Assigned task
The entries shown below should be output exactly as they appear.

Entries shown
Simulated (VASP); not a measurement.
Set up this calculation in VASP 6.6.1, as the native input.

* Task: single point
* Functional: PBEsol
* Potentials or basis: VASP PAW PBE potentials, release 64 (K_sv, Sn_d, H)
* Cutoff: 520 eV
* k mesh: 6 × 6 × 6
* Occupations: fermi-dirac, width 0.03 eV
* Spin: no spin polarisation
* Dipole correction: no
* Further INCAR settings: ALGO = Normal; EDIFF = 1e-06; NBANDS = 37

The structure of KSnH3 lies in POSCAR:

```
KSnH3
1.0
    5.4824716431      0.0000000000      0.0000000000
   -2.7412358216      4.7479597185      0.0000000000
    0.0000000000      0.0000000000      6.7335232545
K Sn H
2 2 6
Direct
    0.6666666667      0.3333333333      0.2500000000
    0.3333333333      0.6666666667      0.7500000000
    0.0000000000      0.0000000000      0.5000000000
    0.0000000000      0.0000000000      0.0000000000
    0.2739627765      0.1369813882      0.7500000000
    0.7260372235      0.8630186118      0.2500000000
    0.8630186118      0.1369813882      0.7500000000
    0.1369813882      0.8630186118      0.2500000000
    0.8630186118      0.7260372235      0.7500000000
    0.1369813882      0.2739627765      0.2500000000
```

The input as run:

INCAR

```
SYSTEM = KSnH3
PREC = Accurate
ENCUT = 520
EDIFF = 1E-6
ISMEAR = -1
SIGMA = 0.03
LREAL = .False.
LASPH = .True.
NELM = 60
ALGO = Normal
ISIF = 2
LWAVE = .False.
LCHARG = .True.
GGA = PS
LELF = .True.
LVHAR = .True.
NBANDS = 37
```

Your response
Simulated (VASP); not a measurement.
Set up this calculation in VASP 6.6.1, as the native input.

* Task: single point
* Functional: PBEsol
* Potentials or basis: VASP PAW PBE potentials, release 64 (K_sv, Sn_d, H)
* Cutoff: 520 eV
* k mesh: 6 × 6 × 6
* Occupations: fermi-dirac, width 0.03 eV
* Spin: no spin polarisation
* Dipole correction: no
* Further INCAR settings: ALGO = Normal; EDIFF = 1e-06; NBANDS = 37

The structure of KSnH3 lies in POSCAR:

```
KSnH3
1.0
    5.4824716431      0.0000000000      0.0000000000
   -2.7412358216      4.7479597185      0.0000000000
    0.0000000000      0.0000000000      6.7335232545
K Sn H
2 2 6
Direct
    0.6666666667      0.3333333333      0.2500000000
    0.3333333333      0.6666666667      0.7500000000
    0.0000000000      0.0000000000      0.5000000000
    0.0000000000      0.0000000000      0.0000000000
    0.2739627765      0.1369813882      0.7500000000
    0.7260372235      0.8630186118      0.2500000000
    0.8630186118      0.1369813882      0.7500000000
    0.1369813882      0.8630186118      0.2500000000
    0.8630186118      0.7260372235      0.7500000000
    0.1369813882      0.2739627765      0.2500000000
```

The input as run:

INCAR

```
SYSTEM = KSnH3
PREC = Accurate
ENCUT = 520
EDIFF = 1E-6
ISMEAR = -1
SIGMA = 0.03
LREAL = .False.
LASPH = .True.
NELM = 60
ALGO = Normal
ISIF = 2
LWAVE = .False.
LCHARG = .True.
GGA = PS
LELF = .True.
LVHAR = .True.
NBANDS = 37
```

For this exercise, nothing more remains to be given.